WORK TASK>
Reproduce the first line of the entries that follow and each later line, word for word, ending with the one containing "What stiffness (1/V)".

= Beginning of Section =
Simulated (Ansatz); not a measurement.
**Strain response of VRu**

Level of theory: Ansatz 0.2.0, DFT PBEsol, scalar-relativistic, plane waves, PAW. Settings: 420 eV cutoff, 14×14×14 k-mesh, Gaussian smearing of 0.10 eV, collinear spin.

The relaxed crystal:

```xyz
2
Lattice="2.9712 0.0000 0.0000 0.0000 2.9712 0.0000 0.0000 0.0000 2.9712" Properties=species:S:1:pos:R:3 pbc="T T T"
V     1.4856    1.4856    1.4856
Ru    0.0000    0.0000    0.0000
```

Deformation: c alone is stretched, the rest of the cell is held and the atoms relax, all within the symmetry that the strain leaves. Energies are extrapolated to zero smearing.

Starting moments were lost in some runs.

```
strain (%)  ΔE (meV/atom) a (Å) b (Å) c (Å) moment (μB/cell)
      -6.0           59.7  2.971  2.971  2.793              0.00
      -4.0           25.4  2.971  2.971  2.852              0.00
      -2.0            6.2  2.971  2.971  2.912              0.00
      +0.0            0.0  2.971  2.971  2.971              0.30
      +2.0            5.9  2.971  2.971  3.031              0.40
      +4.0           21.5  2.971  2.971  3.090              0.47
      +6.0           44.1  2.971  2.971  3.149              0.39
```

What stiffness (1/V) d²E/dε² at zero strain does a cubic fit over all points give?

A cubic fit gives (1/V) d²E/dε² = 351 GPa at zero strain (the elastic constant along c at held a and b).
= End of Section =

ANSWER SPACE>
Simulated (Ansatz); not a measurement.
**Strain response of VRu**

Level of theory: Ansatz 0.2.0, DFT PBEsol, scalar-relativistic, plane waves, PAW. Settings: 420 eV cutoff, 14×14×14 k-mesh, Gaussian smearing of 0.10 eV, collinear spin.

The relaxed crystal:

```xyz
2
Lattice="2.9712 0.0000 0.0000 0.0000 2.9712 0.0000 0.0000 0.0000 2.9712" Properties=species:S:1:pos:R:3 pbc="T T T"
V     1.4856    1.4856    1.4856
Ru    0.0000    0.0000    0.0000
```

Deformation: c alone is stretched, the rest of the cell is held and the atoms relax, all within the symmetry that the strain leaves. Energies are extrapolated to zero smearing.

Starting moments were lost in some runs.

```
strain (%)  ΔE (meV/atom) a (Å) b (Å) c (Å) moment (μB/cell)
      -6.0           59.7  2.971  2.971  2.793              0.00
      -4.0           25.4  2.971  2.971  2.852              0.00
      -2.0            6.2  2.971  2.971  2.912              0.00
      +0.0            0.0  2.971  2.971  2.971              0.30
      +2.0            5.9  2.971  2.971  3.031              0.40
      +4.0           21.5  2.971  2.971  3.090              0.47
      +6.0           44.1  2.971  2.971  3.149              0.39
```

What stiffness (1/V) d²E/dε² at zero strain does a cubic fit over all points give?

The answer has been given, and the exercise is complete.